Both the line with "What are the masses of the lowest valley?" and the line with "Along [100] 2.65, 2.65" in the records below must appear in the output, along with every line between them, exactly and with nothing added.

=== Begin Enclosure ===

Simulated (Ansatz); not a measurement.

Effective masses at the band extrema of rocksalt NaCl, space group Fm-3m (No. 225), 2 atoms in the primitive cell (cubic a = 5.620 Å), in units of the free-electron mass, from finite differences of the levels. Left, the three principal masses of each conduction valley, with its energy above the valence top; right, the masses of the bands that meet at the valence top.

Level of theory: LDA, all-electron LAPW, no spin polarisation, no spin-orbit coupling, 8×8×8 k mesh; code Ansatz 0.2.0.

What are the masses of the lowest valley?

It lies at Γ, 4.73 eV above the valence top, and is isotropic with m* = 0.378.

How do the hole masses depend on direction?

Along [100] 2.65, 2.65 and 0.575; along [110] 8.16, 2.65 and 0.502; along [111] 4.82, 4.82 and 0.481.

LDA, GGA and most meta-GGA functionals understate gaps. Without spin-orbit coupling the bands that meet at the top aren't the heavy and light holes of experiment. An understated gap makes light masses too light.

=== End Enclosure ===

* [Task result]
What are the masses of the lowest valley?

It lies at Γ, 4.73 eV above the valence top, and is isotropic with m* = 0.378.

How do the hole masses depend on direction?

Along [100] 2.65, 2.65 and 0.575; along [110] 8.16, 2.65 and 0.502; along [111] 4.82, 4.82 and 0.481.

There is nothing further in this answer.